ASSIGNED TASK: Make an exact copy of the entries below.

INFORMATION SUPPLIED:

--

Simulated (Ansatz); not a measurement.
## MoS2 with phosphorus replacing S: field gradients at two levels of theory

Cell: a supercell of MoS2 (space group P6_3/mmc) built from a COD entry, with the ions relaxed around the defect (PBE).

--

WORKED SOLUTION:
Simulated (Ansatz); not a measurement.
## MoS2 with phosphorus replacing S: field gradients at two levels of theory

Cell: a supercell of MoS2 (space group P6_3/mmc) built from a COD entry, with the ions relaxed around the defect (PBE).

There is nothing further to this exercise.